[Start of Attachment]

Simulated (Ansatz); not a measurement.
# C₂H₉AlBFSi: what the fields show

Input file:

[End of Attachment]

Work item »
All of the lines above should be returned exactly as written.

Your response »
Simulated (Ansatz); not a measurement.
# C₂H₉AlBFSi: what the fields show

Input file:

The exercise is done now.